# [GIVEN RECORDS]
——————

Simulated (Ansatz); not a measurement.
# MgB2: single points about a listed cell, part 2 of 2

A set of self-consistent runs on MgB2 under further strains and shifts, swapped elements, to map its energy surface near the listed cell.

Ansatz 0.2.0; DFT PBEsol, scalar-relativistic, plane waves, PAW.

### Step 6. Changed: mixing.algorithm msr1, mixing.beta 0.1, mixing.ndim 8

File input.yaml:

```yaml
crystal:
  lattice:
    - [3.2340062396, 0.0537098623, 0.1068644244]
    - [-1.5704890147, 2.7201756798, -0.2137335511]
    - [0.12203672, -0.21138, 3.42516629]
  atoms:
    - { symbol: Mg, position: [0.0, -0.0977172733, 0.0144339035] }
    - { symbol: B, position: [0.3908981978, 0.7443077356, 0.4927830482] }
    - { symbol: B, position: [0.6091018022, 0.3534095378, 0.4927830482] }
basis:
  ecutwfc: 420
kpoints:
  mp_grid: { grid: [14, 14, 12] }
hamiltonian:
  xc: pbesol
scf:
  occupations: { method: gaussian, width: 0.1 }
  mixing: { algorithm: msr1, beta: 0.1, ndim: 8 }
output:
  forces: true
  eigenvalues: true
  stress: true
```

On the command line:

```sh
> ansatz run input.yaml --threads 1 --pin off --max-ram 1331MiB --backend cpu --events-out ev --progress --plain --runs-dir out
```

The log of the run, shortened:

——————

# [WORK REQUEST]
Only one stretch is wanted, so please give again exactly the lines from the start of the data through the line containing "A set of self-consistent", both ends included.

# [RESULT]
Simulated (Ansatz); not a measurement.
# MgB2: single points about a listed cell, part 2 of 2

A set of self-consistent runs on MgB2 under further strains and shifts, swapped elements, to map its energy surface near the listed cell.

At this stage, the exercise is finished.